■ SOURCE MATERIAL ■
·····

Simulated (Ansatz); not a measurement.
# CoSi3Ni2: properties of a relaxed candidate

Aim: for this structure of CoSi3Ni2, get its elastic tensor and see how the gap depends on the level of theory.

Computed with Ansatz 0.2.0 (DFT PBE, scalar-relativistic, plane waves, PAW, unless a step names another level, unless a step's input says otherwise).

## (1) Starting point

·····

■ ACTIVITY ■
Each line of the data is to be retyped exactly.

■ REPLY ■
Simulated (Ansatz); not a measurement.
# CoSi3Ni2: properties of a relaxed candidate

Aim: for this structure of CoSi3Ni2, get its elastic tensor and see how the gap depends on the level of theory.

Computed with Ansatz 0.2.0 (DFT PBE, scalar-relativistic, plane waves, PAW, unless a step names another level, unless a step's input says otherwise).

## (1) Starting point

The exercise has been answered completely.